• **Action item**: Your answer must be the lines of the entries below, exactly as written, from the first line through the line containing "Ansatz is a plane-wave DFT program.".

• **Supplied entries**:
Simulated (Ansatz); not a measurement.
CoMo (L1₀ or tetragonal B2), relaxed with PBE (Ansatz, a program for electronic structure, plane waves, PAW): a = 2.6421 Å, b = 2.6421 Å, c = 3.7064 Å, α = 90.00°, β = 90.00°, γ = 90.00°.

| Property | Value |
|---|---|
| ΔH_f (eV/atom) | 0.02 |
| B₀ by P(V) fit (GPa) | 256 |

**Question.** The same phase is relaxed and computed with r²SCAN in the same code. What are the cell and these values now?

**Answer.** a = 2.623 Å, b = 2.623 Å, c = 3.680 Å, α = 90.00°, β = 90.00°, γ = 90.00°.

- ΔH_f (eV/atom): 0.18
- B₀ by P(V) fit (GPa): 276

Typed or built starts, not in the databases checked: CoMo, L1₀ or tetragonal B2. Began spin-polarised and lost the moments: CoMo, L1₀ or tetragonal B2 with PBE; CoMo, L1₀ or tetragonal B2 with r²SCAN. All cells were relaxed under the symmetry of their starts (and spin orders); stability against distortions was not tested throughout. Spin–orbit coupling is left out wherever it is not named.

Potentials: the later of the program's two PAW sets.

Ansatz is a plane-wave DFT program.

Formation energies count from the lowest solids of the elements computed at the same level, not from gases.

• **Answer section**:
Simulated (Ansatz); not a measurement.
CoMo (L1₀ or tetragonal B2), relaxed with PBE (Ansatz, a program for electronic structure, plane waves, PAW): a = 2.6421 Å, b = 2.6421 Å, c = 3.7064 Å, α = 90.00°, β = 90.00°, γ = 90.00°.

| Property | Value |
|---|---|
| ΔH_f (eV/atom) | 0.02 |
| B₀ by P(V) fit (GPa) | 256 |

**Question.** The same phase is relaxed and computed with r²SCAN in the same code. What are the cell and these values now?

**Answer.** a = 2.623 Å, b = 2.623 Å, c = 3.680 Å, α = 90.00°, β = 90.00°, γ = 90.00°.

- ΔH_f (eV/atom): 0.18
- B₀ by P(V) fit (GPa): 276

Typed or built starts, not in the databases checked: CoMo, L1₀ or tetragonal B2. Began spin-polarised and lost the moments: CoMo, L1₀ or tetragonal B2 with PBE; CoMo, L1₀ or tetragonal B2 with r²SCAN. All cells were relaxed under the symmetry of their starts (and spin orders); stability against distortions was not tested throughout. Spin–orbit coupling is left out wherever it is not named.

Potentials: the later of the program's two PAW sets.

Ansatz is a plane-wave DFT program.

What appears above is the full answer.